> [Record set]:
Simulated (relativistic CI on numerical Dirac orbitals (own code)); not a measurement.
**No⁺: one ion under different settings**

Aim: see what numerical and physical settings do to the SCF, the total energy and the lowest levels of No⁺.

> [Work item]:
From the first line to the last, copy the records exactly as they appear above.

> [Task result]:
Simulated (relativistic CI on numerical Dirac orbitals (own code)); not a measurement.
**No⁺: one ion under different settings**

Aim: see what numerical and physical settings do to the SCF, the total energy and the lowest levels of No⁺.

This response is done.